□ □ □ □
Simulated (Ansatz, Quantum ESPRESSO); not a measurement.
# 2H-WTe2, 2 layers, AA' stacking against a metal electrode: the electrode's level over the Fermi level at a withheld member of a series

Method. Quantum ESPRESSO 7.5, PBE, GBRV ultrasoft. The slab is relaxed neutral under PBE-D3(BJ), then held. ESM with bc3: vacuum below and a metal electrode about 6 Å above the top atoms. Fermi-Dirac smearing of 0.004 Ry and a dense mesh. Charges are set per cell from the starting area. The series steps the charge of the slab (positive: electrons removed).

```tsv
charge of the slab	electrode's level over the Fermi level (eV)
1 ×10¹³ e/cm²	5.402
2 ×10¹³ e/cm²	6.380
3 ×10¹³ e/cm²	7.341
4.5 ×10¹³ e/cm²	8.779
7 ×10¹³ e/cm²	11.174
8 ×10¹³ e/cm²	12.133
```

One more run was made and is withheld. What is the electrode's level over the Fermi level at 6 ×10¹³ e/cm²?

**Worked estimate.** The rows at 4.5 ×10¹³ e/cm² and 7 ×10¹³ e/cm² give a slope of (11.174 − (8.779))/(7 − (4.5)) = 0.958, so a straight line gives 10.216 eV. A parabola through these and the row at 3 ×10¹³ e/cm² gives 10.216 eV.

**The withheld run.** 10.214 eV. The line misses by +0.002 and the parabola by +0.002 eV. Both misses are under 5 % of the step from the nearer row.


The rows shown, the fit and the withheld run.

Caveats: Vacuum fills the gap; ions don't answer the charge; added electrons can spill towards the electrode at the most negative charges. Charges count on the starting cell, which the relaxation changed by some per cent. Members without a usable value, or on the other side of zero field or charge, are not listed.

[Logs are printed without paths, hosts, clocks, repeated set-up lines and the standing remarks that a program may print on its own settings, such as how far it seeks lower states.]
□ □ □ □

# [WORK ITEM]
Everything above from the line containing "The rows shown, the fit and the withheld run." through the line containing "Caveats: Vacuum fills" must be copied exactly. Nothing outside that range belongs in the answer.

# [ANSWER AREA]
The rows shown, the fit and the withheld run.

Caveats: Vacuum fills the gap; ions don't answer the charge; added electrons can spill towards the electrode at the most negative charges. Charges count on the starting cell, which the relaxation changed by some per cent. Members without a usable value, or on the other side of zero field or charge, are not listed.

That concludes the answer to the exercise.